[WORK INSTRUCTION]
Quote the material below exactly as written, from the first line to the line that holds "predict the last.", endpoints included.

-*-*-
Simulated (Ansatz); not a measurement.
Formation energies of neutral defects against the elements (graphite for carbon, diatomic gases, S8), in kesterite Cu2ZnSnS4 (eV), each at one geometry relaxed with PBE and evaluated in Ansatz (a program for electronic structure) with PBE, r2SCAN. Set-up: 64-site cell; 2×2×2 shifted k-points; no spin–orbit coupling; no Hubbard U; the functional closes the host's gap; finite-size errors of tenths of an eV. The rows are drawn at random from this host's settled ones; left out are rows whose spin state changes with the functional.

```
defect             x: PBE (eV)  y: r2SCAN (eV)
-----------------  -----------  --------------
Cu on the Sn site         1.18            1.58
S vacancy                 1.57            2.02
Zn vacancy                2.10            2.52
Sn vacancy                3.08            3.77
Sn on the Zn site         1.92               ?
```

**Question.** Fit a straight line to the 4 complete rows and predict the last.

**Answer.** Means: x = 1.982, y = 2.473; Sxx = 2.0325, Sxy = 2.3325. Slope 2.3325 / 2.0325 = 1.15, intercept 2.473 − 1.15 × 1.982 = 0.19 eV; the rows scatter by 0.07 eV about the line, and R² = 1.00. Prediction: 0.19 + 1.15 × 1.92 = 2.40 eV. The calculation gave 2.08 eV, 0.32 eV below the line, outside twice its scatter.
-*-*-

[WRITTEN REPLY]
Simulated (Ansatz); not a measurement.
Formation energies of neutral defects against the elements (graphite for carbon, diatomic gases, S8), in kesterite Cu2ZnSnS4 (eV), each at one geometry relaxed with PBE and evaluated in Ansatz (a program for electronic structure) with PBE, r2SCAN. Set-up: 64-site cell; 2×2×2 shifted k-points; no spin–orbit coupling; no Hubbard U; the functional closes the host's gap; finite-size errors of tenths of an eV. The rows are drawn at random from this host's settled ones; left out are rows whose spin state changes with the functional.

```
defect             x: PBE (eV)  y: r2SCAN (eV)
-----------------  -----------  --------------
Cu on the Sn site         1.18            1.58
S vacancy                 1.57            2.02
Zn vacancy                2.10            2.52
Sn vacancy                3.08            3.77
Sn on the Zn site         1.92               ?
```

**Question.** Fit a straight line to the 4 complete rows and predict the last.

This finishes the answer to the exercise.